Work request | In the entries below, find the line with "All from r²SCAN" and print exactly every line from there up to and including the line with "-0.088 eV/atom.", with no other lines.

═════ Dataset extract
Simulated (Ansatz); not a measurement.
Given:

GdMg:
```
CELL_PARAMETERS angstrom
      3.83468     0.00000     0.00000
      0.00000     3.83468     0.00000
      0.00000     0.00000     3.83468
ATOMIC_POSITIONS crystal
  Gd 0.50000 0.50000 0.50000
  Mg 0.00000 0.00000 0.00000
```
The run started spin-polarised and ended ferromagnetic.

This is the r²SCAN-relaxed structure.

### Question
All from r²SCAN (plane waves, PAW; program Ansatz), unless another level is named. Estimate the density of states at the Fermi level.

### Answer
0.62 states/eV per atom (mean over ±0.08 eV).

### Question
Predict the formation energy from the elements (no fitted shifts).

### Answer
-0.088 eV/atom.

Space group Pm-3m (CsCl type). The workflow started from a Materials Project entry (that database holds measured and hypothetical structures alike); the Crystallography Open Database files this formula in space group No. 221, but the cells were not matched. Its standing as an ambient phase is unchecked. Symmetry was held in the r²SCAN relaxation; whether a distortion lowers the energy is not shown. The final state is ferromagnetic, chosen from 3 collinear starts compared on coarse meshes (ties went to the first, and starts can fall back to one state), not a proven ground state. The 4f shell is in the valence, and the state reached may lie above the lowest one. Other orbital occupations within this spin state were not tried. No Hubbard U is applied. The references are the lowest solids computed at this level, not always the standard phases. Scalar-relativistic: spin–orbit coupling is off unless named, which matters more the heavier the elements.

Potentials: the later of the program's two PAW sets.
══════════

Result |
All from r²SCAN (plane waves, PAW; program Ansatz), unless another level is named. Estimate the density of states at the Fermi level.

### Answer
0.62 states/eV per atom (mean over ±0.08 eV).

### Question
Predict the formation energy from the elements (no fitted shifts).

### Answer
-0.088 eV/atom.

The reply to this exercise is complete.